_Information shown_
┌──

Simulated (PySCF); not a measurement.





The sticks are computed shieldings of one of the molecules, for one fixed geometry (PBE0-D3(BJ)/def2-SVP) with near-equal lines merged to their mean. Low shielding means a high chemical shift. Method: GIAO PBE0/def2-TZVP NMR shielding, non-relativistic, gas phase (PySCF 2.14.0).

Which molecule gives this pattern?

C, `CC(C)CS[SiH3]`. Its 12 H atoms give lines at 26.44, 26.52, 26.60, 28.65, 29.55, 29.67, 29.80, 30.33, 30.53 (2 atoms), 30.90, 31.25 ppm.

└──

_Task item_
Starting with the first line of the listing above, copy each line exactly until you have copied the line containing "Which molecule gives this pattern?". Stop there.

_Written solution_
Simulated (PySCF); not a measurement.





The sticks are computed shieldings of one of the molecules, for one fixed geometry (PBE0-D3(BJ)/def2-SVP) with near-equal lines merged to their mean. Low shielding means a high chemical shift. Method: GIAO PBE0/def2-TZVP NMR shielding, non-relativistic, gas phase (PySCF 2.14.0).

Which molecule gives this pattern?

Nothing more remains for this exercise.